****************

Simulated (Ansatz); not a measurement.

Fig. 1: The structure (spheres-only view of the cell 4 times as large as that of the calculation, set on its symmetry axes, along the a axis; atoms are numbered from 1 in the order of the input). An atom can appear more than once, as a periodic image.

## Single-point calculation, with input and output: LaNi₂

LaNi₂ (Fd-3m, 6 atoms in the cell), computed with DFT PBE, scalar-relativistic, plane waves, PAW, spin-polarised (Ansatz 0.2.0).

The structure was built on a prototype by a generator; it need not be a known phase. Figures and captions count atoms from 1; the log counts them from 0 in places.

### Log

****************

> **Action item**:
Would you copy, unchanged, the stretch of the records above that begins at the line containing "Fig. 1: The" and ends at the line containing "The structure was", and only that?

> **Task output**:
Fig. 1: The structure (spheres-only view of the cell 4 times as large as that of the calculation, set on its symmetry axes, along the a axis; atoms are numbered from 1 in the order of the input). An atom can appear more than once, as a periodic image.

## Single-point calculation, with input and output: LaNi₂

LaNi₂ (Fd-3m, 6 atoms in the cell), computed with DFT PBE, scalar-relativistic, plane waves, PAW, spin-polarised (Ansatz 0.2.0).

The structure was built on a prototype by a generator; it need not be a known phase. Figures and captions count atoms from 1; the log counts them from 0 in places.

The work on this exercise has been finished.